§ **STUDY MATERIAL**:
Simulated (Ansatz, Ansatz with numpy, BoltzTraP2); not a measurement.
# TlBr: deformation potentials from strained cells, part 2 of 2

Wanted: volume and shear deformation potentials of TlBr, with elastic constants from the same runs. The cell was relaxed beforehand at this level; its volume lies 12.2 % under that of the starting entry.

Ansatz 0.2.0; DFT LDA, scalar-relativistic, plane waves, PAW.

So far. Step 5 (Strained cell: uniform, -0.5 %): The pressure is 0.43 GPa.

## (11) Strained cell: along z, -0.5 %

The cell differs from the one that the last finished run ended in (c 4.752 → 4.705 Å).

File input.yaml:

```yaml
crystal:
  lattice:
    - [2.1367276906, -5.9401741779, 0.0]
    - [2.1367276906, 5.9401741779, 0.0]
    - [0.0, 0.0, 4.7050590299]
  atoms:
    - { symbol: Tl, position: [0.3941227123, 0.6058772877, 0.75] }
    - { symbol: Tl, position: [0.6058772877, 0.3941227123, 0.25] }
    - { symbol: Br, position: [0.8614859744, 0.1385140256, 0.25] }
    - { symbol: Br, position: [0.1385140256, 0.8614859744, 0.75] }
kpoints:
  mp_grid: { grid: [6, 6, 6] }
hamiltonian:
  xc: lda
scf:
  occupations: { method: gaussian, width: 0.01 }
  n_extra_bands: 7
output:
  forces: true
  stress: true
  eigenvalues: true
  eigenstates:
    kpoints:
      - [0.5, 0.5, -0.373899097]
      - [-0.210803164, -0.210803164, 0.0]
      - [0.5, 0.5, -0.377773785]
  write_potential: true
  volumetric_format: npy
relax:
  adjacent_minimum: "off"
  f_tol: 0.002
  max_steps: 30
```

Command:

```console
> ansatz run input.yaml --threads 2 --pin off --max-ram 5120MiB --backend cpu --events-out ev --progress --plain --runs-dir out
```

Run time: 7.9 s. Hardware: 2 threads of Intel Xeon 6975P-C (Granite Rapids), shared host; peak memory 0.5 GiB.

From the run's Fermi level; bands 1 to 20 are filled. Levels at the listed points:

§ **WORK ITEM**:
With the line holding "The cell differs" as the first and the line holding "Run time: 7.9" as the last, please transcribe exactly the lines of the material above in that range and nothing else.

§ **EXPECTED ANSWER**:
The cell differs from the one that the last finished run ended in (c 4.752 → 4.705 Å).

File input.yaml:

```yaml
crystal:
  lattice:
    - [2.1367276906, -5.9401741779, 0.0]
    - [2.1367276906, 5.9401741779, 0.0]
    - [0.0, 0.0, 4.7050590299]
  atoms:
    - { symbol: Tl, position: [0.3941227123, 0.6058772877, 0.75] }
    - { symbol: Tl, position: [0.6058772877, 0.3941227123, 0.25] }
    - { symbol: Br, position: [0.8614859744, 0.1385140256, 0.25] }
    - { symbol: Br, position: [0.1385140256, 0.8614859744, 0.75] }
kpoints:
  mp_grid: { grid: [6, 6, 6] }
hamiltonian:
  xc: lda
scf:
  occupations: { method: gaussian, width: 0.01 }
  n_extra_bands: 7
output:
  forces: true
  stress: true
  eigenvalues: true
  eigenstates:
    kpoints:
      - [0.5, 0.5, -0.373899097]
      - [-0.210803164, -0.210803164, 0.0]
      - [0.5, 0.5, -0.377773785]
  write_potential: true
  volumetric_format: npy
relax:
  adjacent_minimum: "off"
  f_tol: 0.002
  max_steps: 30
```

Command:

```console
> ansatz run input.yaml --threads 2 --pin off --max-ram 5120MiB --backend cpu --events-out ev --progress --plain --runs-dir out
```

Run time: 7.9 s. Hardware: 2 threads of Intel Xeon 6975P-C (Granite Rapids), shared host; peak memory 0.5 GiB.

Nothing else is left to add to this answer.